» Assigned task
Search the listing below for the line containing "Which is lowest in energy, and by how much?". From there through the line containing "Answer. B is", transcribe every line exactly, both ends included.

── Source information
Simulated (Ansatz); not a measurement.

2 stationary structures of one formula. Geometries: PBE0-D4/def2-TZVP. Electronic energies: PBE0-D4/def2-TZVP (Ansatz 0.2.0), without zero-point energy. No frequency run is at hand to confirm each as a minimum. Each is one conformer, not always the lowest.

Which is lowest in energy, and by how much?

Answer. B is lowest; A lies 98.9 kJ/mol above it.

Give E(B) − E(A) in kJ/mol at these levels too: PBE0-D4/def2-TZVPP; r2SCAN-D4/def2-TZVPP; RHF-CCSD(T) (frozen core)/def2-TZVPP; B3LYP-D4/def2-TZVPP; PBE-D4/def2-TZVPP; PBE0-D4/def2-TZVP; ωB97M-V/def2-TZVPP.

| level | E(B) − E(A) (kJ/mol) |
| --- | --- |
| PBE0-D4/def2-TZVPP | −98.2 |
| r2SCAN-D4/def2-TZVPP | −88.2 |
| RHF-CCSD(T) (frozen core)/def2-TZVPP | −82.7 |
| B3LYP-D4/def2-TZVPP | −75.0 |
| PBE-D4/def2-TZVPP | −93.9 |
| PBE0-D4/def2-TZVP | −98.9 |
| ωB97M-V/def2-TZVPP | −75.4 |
────

» Answer section
Which is lowest in energy, and by how much?

Answer. B is lowest; A lies 98.9 kJ/mol above it.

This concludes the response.